'''
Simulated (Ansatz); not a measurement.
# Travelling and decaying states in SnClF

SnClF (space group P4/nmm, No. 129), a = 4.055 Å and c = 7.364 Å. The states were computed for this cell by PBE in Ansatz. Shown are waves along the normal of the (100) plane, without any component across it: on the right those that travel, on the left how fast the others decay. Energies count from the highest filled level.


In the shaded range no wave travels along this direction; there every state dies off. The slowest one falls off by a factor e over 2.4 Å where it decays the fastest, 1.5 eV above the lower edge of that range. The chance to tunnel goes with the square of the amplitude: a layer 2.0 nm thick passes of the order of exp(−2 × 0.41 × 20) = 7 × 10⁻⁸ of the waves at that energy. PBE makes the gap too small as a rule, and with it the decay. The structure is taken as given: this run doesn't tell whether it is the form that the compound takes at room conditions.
'''

# Brief
Extract exactly the leading lines of the data, stopping at and including the line with "SnClF (space group".

# Worked solution
Simulated (Ansatz); not a measurement.
# Travelling and decaying states in SnClF

SnClF (space group P4/nmm, No. 129), a = 4.055 Å and c = 7.364 Å. The states were computed for this cell by PBE in Ansatz. Shown are waves along the normal of the (100) plane, without any component across it: on the right those that travel, on the left how fast the others decay. Energies count from the highest filled level.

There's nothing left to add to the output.